[Work instruction] Could you write the entries out again, exactly as they appear?

START Source material
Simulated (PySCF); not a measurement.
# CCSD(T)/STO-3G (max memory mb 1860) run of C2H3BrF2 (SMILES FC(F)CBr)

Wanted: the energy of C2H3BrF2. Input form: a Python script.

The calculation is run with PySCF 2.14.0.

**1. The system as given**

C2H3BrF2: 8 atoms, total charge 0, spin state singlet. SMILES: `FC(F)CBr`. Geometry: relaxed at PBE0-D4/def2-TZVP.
END Source material

[Your solution]
Simulated (PySCF); not a measurement.
# CCSD(T)/STO-3G (max memory mb 1860) run of C2H3BrF2 (SMILES FC(F)CBr)

Wanted: the energy of C2H3BrF2. Input form: a Python script.

The calculation is run with PySCF 2.14.0.

**1. The system as given**

C2H3BrF2: 8 atoms, total charge 0, spin state singlet. SMILES: `FC(F)CBr`. Geometry: relaxed at PBE0-D4/def2-TZVP.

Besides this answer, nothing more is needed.